[Data]

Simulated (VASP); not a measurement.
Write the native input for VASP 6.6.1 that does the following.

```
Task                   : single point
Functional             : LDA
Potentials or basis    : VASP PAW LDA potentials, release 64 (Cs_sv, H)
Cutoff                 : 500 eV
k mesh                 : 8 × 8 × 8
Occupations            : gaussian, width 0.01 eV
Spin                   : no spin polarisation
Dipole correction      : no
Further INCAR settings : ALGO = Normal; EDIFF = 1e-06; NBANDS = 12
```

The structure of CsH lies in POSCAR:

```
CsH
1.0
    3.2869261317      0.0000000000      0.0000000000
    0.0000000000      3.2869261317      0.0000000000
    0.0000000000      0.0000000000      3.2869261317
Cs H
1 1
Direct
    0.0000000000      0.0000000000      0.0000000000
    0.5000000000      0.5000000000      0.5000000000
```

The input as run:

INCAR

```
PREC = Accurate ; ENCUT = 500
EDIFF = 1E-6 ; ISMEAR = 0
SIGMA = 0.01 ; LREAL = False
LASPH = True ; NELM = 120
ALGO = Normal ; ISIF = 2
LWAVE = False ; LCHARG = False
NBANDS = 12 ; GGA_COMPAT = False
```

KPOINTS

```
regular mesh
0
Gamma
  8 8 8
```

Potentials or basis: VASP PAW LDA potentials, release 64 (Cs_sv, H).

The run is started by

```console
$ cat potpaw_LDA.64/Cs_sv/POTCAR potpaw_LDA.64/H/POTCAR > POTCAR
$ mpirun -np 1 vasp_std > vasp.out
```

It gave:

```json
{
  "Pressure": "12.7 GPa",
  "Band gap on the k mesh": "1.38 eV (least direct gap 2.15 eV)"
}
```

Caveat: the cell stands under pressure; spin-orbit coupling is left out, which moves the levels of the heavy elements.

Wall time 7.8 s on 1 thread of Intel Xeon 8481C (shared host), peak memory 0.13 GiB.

[/Data]

Assigned task -
Could you restate word for word the lines above, from the one that contains "The structure of" through the one that contains "Caveat: the cell", and no others?

Task result -
The structure of CsH lies in POSCAR:

```
CsH
1.0
    3.2869261317      0.0000000000      0.0000000000
    0.0000000000      3.2869261317      0.0000000000
    0.0000000000      0.0000000000      3.2869261317
Cs H
1 1
Direct
    0.0000000000      0.0000000000      0.0000000000
    0.5000000000      0.5000000000      0.5000000000
```

The input as run:

INCAR

```
PREC = Accurate ; ENCUT = 500
EDIFF = 1E-6 ; ISMEAR = 0
SIGMA = 0.01 ; LREAL = False
LASPH = True ; NELM = 120
ALGO = Normal ; ISIF = 2
LWAVE = False ; LCHARG = False
NBANDS = 12 ; GGA_COMPAT = False
```

KPOINTS

```
regular mesh
0
Gamma
  8 8 8
```

Potentials or basis: VASP PAW LDA potentials, release 64 (Cs_sv, H).

The run is started by

```console
$ cat potpaw_LDA.64/Cs_sv/POTCAR potpaw_LDA.64/H/POTCAR > POTCAR
$ mpirun -np 1 vasp_std > vasp.out
```

It gave:

```json
{
  "Pressure": "12.7 GPa",
  "Band gap on the k mesh": "1.38 eV (least direct gap 2.15 eV)"
}
```

Caveat: the cell stands under pressure; spin-orbit coupling is left out, which moves the levels of the heavy elements.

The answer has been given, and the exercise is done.